- - - - - - -

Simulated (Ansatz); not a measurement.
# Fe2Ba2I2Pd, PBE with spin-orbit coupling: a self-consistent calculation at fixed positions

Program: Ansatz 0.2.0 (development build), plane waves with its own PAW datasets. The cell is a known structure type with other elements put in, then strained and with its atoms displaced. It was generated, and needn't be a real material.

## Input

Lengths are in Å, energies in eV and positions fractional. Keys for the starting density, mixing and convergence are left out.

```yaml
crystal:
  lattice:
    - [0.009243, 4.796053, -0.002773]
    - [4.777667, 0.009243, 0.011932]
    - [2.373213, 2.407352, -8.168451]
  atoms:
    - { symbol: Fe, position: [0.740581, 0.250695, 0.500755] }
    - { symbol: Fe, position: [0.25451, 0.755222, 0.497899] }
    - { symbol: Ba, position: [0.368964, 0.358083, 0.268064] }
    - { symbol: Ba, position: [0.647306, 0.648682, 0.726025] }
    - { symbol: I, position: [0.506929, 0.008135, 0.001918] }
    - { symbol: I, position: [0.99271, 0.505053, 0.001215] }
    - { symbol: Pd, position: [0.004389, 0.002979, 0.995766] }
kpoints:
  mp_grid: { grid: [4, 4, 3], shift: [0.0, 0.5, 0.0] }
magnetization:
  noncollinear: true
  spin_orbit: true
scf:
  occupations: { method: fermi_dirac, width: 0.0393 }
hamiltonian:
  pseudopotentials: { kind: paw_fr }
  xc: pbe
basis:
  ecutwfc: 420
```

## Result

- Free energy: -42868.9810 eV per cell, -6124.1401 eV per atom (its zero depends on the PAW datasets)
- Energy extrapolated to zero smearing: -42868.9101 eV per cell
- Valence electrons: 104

- - - - - - -

*ACTIVITY*:
All of the material above should be printed out in full, word for word.

*EXPECTED ANSWER*:
Simulated (Ansatz); not a measurement.
# Fe2Ba2I2Pd, PBE with spin-orbit coupling: a self-consistent calculation at fixed positions

Program: Ansatz 0.2.0 (development build), plane waves with its own PAW datasets. The cell is a known structure type with other elements put in, then strained and with its atoms displaced. It was generated, and needn't be a real material.

## Input

Lengths are in Å, energies in eV and positions fractional. Keys for the starting density, mixing and convergence are left out.

```yaml
crystal:
  lattice:
    - [0.009243, 4.796053, -0.002773]
    - [4.777667, 0.009243, 0.011932]
    - [2.373213, 2.407352, -8.168451]
  atoms:
    - { symbol: Fe, position: [0.740581, 0.250695, 0.500755] }
    - { symbol: Fe, position: [0.25451, 0.755222, 0.497899] }
    - { symbol: Ba, position: [0.368964, 0.358083, 0.268064] }
    - { symbol: Ba, position: [0.647306, 0.648682, 0.726025] }
    - { symbol: I, position: [0.506929, 0.008135, 0.001918] }
    - { symbol: I, position: [0.99271, 0.505053, 0.001215] }
    - { symbol: Pd, position: [0.004389, 0.002979, 0.995766] }
kpoints:
  mp_grid: { grid: [4, 4, 3], shift: [0.0, 0.5, 0.0] }
magnetization:
  noncollinear: true
  spin_orbit: true
scf:
  occupations: { method: fermi_dirac, width: 0.0393 }
hamiltonian:
  pseudopotentials: { kind: paw_fr }
  xc: pbe
basis:
  ecutwfc: 420
```

## Result

- Free energy: -42868.9810 eV per cell, -6124.1401 eV per atom (its zero depends on the PAW datasets)
- Energy extrapolated to zero smearing: -42868.9101 eV per cell
- Valence electrons: 104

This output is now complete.